Print the records below word for word, beginning with the first line and ending once the line containing "The calculation used" is printed.

-------- THE DATA --------
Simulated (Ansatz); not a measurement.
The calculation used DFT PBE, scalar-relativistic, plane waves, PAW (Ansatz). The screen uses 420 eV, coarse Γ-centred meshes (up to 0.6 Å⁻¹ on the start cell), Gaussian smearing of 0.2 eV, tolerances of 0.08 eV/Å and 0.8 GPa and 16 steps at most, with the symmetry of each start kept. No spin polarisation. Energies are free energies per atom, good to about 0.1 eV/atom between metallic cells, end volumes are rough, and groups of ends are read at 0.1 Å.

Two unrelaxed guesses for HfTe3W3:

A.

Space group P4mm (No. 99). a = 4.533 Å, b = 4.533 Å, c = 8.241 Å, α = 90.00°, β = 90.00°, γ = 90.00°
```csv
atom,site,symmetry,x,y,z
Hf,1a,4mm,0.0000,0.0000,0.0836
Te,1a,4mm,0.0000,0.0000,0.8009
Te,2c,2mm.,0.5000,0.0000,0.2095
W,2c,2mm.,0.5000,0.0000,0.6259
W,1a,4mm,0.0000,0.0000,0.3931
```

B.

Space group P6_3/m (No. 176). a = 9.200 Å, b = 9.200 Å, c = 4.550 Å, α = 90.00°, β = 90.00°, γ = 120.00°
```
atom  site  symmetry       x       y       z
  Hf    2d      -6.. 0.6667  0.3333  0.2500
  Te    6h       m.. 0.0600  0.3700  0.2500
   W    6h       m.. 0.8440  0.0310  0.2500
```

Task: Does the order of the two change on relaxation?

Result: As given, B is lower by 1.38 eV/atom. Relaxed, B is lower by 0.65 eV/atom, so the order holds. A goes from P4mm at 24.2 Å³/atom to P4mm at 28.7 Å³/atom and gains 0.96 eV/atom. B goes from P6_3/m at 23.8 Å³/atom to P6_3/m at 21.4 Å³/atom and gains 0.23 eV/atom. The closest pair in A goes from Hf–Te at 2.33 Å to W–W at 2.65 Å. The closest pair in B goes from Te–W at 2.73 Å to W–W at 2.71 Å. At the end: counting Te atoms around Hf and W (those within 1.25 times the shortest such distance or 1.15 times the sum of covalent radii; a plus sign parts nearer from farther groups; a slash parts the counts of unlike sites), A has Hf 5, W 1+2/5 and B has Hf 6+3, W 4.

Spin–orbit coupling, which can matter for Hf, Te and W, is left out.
--------

◆ EXERCISE RESPONSE:
Simulated (Ansatz); not a measurement.
The calculation used DFT PBE, scalar-relativistic, plane waves, PAW (Ansatz). The screen uses 420 eV, coarse Γ-centred meshes (up to 0.6 Å⁻¹ on the start cell), Gaussian smearing of 0.2 eV, tolerances of 0.08 eV/Å and 0.8 GPa and 16 steps at most, with the symmetry of each start kept. No spin polarisation. Energies are free energies per atom, good to about 0.1 eV/atom between metallic cells, end volumes are rough, and groups of ends are read at 0.1 Å.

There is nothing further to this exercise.